◆ Action item:
Copy verbatim the block of lines in the entries below whose first line contains "VASP | Ansatz |" and whose last line contains "520 | 420 |". Leave out all other lines.

◆ Input data:
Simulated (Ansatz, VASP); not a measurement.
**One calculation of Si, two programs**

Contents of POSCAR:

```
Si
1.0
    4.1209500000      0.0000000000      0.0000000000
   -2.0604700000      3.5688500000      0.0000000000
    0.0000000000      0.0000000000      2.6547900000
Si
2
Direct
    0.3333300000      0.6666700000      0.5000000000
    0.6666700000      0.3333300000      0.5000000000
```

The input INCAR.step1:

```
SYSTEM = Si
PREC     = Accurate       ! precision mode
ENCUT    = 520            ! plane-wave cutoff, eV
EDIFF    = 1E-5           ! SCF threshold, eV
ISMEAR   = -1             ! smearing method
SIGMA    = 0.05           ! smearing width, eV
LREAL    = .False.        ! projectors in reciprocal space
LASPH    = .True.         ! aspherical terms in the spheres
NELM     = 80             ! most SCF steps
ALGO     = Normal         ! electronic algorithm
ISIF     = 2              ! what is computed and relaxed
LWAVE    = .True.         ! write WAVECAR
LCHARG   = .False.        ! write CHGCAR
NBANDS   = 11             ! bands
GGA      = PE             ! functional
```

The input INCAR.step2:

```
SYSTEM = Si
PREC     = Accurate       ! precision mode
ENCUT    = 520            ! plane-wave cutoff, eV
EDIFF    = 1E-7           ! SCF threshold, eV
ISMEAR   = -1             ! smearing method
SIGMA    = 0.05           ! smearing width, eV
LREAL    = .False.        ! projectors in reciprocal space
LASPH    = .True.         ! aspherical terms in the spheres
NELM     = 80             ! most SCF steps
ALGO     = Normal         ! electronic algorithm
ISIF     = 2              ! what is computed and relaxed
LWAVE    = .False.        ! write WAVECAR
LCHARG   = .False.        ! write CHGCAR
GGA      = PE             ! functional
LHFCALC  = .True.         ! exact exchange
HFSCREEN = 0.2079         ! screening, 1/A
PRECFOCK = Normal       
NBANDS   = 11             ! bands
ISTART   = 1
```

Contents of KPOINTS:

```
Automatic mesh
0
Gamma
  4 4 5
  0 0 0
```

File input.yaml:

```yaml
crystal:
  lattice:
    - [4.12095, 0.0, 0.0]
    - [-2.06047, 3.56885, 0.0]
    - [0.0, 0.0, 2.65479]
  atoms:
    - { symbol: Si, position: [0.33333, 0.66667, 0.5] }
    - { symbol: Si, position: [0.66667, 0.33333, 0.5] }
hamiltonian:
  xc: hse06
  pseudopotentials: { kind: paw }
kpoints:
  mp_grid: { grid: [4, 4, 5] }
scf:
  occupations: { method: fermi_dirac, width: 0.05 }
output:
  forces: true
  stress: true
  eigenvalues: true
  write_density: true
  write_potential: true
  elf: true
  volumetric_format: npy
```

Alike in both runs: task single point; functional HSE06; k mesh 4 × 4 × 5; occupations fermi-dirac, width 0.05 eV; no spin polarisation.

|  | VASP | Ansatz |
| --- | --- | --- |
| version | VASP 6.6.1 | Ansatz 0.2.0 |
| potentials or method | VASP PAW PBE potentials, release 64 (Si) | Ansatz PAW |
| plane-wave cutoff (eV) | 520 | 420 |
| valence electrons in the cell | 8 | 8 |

◆ Worked solution:
|  | VASP | Ansatz |
| --- | --- | --- |
| version | VASP 6.6.1 | Ansatz 0.2.0 |
| potentials or method | VASP PAW PBE potentials, release 64 (Si) | Ansatz PAW |
| plane-wave cutoff (eV) | 520 | 420 |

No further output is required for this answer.